→ DATA UNDER STUDY
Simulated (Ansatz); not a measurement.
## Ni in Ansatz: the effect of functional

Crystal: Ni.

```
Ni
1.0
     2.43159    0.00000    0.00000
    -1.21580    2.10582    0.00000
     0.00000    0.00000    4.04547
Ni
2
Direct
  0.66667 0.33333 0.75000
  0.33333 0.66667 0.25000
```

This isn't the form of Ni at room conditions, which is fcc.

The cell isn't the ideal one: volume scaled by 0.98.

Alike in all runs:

→ WORK INSTRUCTION
Every line of the data above is to be copied out exactly.

→ WRITTEN REPLY
Simulated (Ansatz); not a measurement.
## Ni in Ansatz: the effect of functional

Crystal: Ni.

```
Ni
1.0
     2.43159    0.00000    0.00000
    -1.21580    2.10582    0.00000
     0.00000    0.00000    4.04547
Ni
2
Direct
  0.66667 0.33333 0.75000
  0.33333 0.66667 0.25000
```

This isn't the form of Ni at room conditions, which is fcc.

The cell isn't the ideal one: volume scaled by 0.98.

Alike in all runs:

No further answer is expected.